◆ Action item ◆
Up to and including the line with "# Ge6Cl2Ag2Hg4, r2SCAN: a", copy the records below exactly from their first line.

◆ Material shown ◆
-- Opening Marker --

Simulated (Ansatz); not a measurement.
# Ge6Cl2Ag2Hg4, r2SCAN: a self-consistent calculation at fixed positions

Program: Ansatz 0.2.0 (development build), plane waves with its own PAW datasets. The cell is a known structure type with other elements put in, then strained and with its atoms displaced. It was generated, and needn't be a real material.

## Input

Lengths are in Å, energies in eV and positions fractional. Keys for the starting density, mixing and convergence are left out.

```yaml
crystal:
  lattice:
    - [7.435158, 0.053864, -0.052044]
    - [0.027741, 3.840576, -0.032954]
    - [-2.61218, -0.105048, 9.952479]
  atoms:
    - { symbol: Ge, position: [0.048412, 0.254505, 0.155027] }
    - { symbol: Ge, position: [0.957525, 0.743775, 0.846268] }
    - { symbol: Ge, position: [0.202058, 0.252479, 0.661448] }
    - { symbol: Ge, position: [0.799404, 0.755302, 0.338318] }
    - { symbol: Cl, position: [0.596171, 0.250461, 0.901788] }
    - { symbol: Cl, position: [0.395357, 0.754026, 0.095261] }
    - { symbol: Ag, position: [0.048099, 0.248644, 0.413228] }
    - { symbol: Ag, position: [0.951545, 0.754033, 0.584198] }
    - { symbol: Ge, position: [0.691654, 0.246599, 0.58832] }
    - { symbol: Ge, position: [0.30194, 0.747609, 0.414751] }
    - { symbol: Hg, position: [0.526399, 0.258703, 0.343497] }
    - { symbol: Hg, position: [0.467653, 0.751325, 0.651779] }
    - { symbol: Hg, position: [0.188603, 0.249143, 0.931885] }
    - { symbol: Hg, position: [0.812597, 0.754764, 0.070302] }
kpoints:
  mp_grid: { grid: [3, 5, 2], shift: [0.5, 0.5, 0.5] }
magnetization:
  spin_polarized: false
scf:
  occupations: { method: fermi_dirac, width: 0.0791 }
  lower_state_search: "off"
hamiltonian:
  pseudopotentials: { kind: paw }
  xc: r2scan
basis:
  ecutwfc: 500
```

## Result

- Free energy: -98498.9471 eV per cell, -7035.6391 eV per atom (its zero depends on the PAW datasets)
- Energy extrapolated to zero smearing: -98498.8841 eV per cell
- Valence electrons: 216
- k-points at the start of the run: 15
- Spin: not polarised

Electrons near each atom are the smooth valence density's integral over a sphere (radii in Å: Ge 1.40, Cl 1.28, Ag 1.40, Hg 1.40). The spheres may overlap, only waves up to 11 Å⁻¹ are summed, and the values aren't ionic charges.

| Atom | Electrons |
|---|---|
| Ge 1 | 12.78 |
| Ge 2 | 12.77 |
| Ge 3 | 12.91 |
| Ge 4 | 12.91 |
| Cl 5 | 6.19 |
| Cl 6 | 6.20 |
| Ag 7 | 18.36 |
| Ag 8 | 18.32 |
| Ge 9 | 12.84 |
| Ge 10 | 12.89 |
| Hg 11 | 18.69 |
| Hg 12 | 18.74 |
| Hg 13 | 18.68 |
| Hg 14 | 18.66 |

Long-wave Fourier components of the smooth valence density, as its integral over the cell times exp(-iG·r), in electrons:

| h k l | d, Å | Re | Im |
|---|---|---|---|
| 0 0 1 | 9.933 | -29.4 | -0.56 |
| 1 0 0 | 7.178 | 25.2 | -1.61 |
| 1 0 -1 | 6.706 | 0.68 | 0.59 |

-- Closing Marker --

◆ Task solution ◆
Simulated (Ansatz); not a measurement.
# Ge6Cl2Ag2Hg4, r2SCAN: a self-consistent calculation at fixed positions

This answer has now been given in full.